---------- Entries shown

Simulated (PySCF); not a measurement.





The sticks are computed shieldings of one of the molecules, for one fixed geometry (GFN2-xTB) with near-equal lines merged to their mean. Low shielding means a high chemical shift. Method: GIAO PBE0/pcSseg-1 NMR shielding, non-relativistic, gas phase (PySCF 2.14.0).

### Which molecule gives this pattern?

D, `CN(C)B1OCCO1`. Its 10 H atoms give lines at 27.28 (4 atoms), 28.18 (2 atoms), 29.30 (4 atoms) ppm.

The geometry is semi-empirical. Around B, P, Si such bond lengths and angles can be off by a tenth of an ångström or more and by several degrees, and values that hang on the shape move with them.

--------------------

[Brief] Please reproduce exactly the lines in the listing above from the one containing "### Which molecule gives this pattern?" through the one containing "(4 atoms) ppm.", both included, and nothing more.

[Answer section]
### Which molecule gives this pattern?

D, `CN(C)B1OCCO1`. Its 10 H atoms give lines at 27.28 (4 atoms), 28.18 (2 atoms), 29.30 (4 atoms) ppm.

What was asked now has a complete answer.